• PROVIDED MATERIAL
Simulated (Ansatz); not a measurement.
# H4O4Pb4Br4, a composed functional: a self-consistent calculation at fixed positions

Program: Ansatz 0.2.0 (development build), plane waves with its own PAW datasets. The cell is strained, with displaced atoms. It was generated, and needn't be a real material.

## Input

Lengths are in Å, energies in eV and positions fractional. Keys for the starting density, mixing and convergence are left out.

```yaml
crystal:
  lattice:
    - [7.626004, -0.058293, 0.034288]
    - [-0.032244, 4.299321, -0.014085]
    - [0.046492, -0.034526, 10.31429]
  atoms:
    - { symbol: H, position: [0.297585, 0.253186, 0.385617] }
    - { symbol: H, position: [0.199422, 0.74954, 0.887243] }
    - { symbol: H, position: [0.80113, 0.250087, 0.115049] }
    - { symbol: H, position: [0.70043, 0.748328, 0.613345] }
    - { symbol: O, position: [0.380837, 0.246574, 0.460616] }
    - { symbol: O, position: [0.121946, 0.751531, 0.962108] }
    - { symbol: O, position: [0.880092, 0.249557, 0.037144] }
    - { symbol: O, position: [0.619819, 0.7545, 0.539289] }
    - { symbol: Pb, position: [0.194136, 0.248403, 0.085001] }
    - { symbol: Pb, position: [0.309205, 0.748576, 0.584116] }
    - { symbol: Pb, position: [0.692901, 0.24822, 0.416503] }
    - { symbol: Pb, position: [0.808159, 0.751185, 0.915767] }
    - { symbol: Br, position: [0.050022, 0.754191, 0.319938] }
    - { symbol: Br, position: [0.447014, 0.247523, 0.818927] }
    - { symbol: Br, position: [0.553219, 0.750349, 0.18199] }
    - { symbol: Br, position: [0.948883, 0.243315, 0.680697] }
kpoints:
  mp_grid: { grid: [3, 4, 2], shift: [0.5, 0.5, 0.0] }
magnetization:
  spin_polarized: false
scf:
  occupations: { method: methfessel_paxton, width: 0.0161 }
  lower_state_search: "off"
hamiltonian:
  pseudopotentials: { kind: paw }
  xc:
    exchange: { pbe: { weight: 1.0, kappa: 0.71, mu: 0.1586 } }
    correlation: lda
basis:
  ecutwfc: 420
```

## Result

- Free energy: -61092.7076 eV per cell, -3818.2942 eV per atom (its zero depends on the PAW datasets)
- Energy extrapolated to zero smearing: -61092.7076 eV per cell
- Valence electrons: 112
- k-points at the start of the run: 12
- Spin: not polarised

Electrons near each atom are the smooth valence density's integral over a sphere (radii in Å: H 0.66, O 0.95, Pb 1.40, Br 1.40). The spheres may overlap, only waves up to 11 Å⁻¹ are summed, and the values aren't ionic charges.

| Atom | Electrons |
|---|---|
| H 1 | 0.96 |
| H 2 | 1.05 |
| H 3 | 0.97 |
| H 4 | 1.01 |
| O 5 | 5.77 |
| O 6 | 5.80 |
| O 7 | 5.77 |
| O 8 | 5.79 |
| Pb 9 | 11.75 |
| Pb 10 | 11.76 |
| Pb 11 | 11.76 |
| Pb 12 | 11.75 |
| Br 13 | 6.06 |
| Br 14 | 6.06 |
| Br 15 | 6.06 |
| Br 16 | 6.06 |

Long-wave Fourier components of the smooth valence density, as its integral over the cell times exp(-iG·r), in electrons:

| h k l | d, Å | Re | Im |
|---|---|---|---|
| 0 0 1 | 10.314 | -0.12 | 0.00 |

• WORK ITEM
Find the line with "- Free energy: -61092.7076" in the material above. Reproduce it and each line after it up to and including the line with "14 | 6.06 |".

• WRITTEN REPLY
- Free energy: -61092.7076 eV per cell, -3818.2942 eV per atom (its zero depends on the PAW datasets)
- Energy extrapolated to zero smearing: -61092.7076 eV per cell
- Valence electrons: 112
- k-points at the start of the run: 12
- Spin: not polarised

Electrons near each atom are the smooth valence density's integral over a sphere (radii in Å: H 0.66, O 0.95, Pb 1.40, Br 1.40). The spheres may overlap, only waves up to 11 Å⁻¹ are summed, and the values aren't ionic charges.

| Atom | Electrons |
|---|---|
| H 1 | 0.96 |
| H 2 | 1.05 |
| H 3 | 0.97 |
| H 4 | 1.01 |
| O 5 | 5.77 |
| O 6 | 5.80 |
| O 7 | 5.77 |
| O 8 | 5.79 |
| Pb 9 | 11.75 |
| Pb 10 | 11.76 |
| Pb 11 | 11.76 |
| Pb 12 | 11.75 |
| Br 13 | 6.06 |
| Br 14 | 6.06 |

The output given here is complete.